WORK TASK:
Please reproduce the following records exactly, with nothing omitted.

DATA EXCERPTS below:

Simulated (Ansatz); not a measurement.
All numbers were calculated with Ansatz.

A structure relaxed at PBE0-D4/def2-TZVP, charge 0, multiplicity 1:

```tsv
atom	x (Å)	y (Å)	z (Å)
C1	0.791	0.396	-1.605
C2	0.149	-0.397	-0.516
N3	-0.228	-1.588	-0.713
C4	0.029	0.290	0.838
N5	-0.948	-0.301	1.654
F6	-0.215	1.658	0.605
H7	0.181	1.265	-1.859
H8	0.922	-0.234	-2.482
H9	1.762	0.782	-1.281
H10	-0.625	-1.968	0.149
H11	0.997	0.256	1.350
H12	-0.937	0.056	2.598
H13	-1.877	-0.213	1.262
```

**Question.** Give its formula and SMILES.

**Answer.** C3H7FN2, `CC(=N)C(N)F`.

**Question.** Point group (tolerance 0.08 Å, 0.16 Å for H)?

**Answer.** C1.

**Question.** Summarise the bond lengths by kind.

End of DATA EXCERPTS.

RESPONSE AREA:
Simulated (Ansatz); not a measurement.
All numbers were calculated with Ansatz.

A structure relaxed at PBE0-D4/def2-TZVP, charge 0, multiplicity 1:

```tsv
atom	x (Å)	y (Å)	z (Å)
C1	0.791	0.396	-1.605
C2	0.149	-0.397	-0.516
N3	-0.228	-1.588	-0.713
C4	0.029	0.290	0.838
N5	-0.948	-0.301	1.654
F6	-0.215	1.658	0.605
H7	0.181	1.265	-1.859
H8	0.922	-0.234	-2.482
H9	1.762	0.782	-1.281
H10	-0.625	-1.968	0.149
H11	0.997	0.256	1.350
H12	-0.937	0.056	2.598
H13	-1.877	-0.213	1.262
```

**Question.** Give its formula and SMILES.

**Answer.** C3H7FN2, `CC(=N)C(N)F`.

**Question.** Point group (tolerance 0.08 Å, 0.16 Å for H)?

**Answer.** C1.

**Question.** Summarise the bond lengths by kind.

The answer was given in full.